* _Listed records_
━━━━━━━━

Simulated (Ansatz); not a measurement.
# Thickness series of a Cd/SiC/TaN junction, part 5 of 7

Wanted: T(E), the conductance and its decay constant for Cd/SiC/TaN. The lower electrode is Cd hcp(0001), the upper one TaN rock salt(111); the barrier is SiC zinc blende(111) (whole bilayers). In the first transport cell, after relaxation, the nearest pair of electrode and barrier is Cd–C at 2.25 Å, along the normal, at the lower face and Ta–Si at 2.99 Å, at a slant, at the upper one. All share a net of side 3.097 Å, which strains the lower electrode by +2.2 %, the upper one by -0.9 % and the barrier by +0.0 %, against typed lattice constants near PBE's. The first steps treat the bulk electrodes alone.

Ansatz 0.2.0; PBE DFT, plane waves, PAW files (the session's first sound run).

━━━━━━━━

* _Work order_
Retype all of the lines shown above, keeping each one exact.

* _Exercise answer_
Simulated (Ansatz); not a measurement.
# Thickness series of a Cd/SiC/TaN junction, part 5 of 7

Wanted: T(E), the conductance and its decay constant for Cd/SiC/TaN. The lower electrode is Cd hcp(0001), the upper one TaN rock salt(111); the barrier is SiC zinc blende(111) (whole bilayers). In the first transport cell, after relaxation, the nearest pair of electrode and barrier is Cd–C at 2.25 Å, along the normal, at the lower face and Ta–Si at 2.99 Å, at a slant, at the upper one. All share a net of side 3.097 Å, which strains the lower electrode by +2.2 %, the upper one by -0.9 % and the barrier by +0.0 %, against typed lattice constants near PBE's. The first steps treat the bulk electrodes alone.

Ansatz 0.2.0; PBE DFT, plane waves, PAW files (the session's first sound run).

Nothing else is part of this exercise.